## Material shown
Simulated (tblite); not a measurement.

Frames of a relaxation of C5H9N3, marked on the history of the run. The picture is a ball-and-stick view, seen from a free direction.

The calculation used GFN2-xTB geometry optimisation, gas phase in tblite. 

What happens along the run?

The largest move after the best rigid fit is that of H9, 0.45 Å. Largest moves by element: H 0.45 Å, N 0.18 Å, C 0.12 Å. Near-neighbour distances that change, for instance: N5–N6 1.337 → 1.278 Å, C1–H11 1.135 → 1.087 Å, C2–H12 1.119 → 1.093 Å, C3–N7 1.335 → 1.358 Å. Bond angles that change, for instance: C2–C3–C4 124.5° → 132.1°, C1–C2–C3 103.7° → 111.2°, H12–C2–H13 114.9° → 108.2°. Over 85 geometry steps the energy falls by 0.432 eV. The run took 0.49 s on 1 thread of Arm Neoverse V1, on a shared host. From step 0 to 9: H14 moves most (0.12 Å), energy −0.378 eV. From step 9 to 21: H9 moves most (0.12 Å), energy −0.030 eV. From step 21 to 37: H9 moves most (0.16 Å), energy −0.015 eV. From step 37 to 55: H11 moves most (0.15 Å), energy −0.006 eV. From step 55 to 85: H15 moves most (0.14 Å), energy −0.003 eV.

## Work item
Your task is to quote, without any alteration, the lines running from the top of the records to the line that holds "What happens along the run?", both included.

## Task response
Simulated (tblite); not a measurement.

Frames of a relaxation of C5H9N3, marked on the history of the run. The picture is a ball-and-stick view, seen from a free direction.

The calculation used GFN2-xTB geometry optimisation, gas phase in tblite. 

What happens along the run?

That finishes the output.